- _RECORDS PROVIDED_:
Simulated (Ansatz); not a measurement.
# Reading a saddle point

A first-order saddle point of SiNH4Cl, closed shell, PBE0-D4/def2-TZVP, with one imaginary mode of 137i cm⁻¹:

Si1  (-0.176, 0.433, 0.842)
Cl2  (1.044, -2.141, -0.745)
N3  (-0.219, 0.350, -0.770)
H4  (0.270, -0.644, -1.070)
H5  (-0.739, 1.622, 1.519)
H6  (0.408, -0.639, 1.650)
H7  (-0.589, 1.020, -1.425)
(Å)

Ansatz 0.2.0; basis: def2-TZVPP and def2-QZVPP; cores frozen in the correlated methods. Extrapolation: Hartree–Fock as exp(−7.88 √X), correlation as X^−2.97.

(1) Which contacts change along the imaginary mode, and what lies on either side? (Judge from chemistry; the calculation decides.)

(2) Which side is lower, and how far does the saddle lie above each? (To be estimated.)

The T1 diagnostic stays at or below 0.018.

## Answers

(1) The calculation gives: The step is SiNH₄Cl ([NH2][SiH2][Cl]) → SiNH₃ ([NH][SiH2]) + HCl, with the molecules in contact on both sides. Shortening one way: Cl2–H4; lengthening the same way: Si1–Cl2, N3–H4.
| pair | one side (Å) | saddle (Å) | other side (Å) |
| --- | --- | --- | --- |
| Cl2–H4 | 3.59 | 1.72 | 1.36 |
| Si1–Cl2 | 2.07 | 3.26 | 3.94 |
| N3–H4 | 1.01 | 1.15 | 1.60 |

- _TASK ITEM_: Word for word, write out the entire listing once more.

- _SOLUTION_:
Simulated (Ansatz); not a measurement.
# Reading a saddle point

A first-order saddle point of SiNH4Cl, closed shell, PBE0-D4/def2-TZVP, with one imaginary mode of 137i cm⁻¹:

Si1  (-0.176, 0.433, 0.842)
Cl2  (1.044, -2.141, -0.745)
N3  (-0.219, 0.350, -0.770)
H4  (0.270, -0.644, -1.070)
H5  (-0.739, 1.622, 1.519)
H6  (0.408, -0.639, 1.650)
H7  (-0.589, 1.020, -1.425)
(Å)

Ansatz 0.2.0; basis: def2-TZVPP and def2-QZVPP; cores frozen in the correlated methods. Extrapolation: Hartree–Fock as exp(−7.88 √X), correlation as X^−2.97.

(1) Which contacts change along the imaginary mode, and what lies on either side? (Judge from chemistry; the calculation decides.)

(2) Which side is lower, and how far does the saddle lie above each? (To be estimated.)

The T1 diagnostic stays at or below 0.018.

## Answers

(1) The calculation gives: The step is SiNH₄Cl ([NH2][SiH2][Cl]) → SiNH₃ ([NH][SiH2]) + HCl, with the molecules in contact on both sides. Shortening one way: Cl2–H4; lengthening the same way: Si1–Cl2, N3–H4.
| pair | one side (Å) | saddle (Å) | other side (Å) |
| --- | --- | --- | --- |
| Cl2–H4 | 3.59 | 1.72 | 1.36 |
| Si1–Cl2 | 2.07 | 3.26 | 3.94 |
| N3–H4 | 1.01 | 1.15 | 1.60 |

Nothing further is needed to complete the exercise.